......
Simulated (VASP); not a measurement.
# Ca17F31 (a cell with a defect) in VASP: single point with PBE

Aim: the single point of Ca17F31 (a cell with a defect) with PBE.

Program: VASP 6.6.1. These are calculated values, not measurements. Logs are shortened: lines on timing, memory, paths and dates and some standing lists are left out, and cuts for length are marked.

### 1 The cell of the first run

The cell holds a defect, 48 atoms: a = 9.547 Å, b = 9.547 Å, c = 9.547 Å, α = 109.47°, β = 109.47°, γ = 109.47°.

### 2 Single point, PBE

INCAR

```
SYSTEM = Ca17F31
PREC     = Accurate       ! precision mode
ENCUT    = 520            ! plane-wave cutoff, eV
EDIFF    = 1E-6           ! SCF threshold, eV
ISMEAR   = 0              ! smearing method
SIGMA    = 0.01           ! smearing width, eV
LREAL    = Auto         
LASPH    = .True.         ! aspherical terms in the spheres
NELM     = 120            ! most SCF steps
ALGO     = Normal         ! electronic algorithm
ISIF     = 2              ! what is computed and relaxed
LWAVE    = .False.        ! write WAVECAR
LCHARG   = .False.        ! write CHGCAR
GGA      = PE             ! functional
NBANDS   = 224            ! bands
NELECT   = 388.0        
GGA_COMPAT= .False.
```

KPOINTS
......

# Activity:
From the first line of the records to the line containing "Aim: the single", inclusive, transcribe everything exactly and leave out the rest.

# Exercise output:
Simulated (VASP); not a measurement.
# Ca17F31 (a cell with a defect) in VASP: single point with PBE

Aim: the single point of Ca17F31 (a cell with a defect) with PBE.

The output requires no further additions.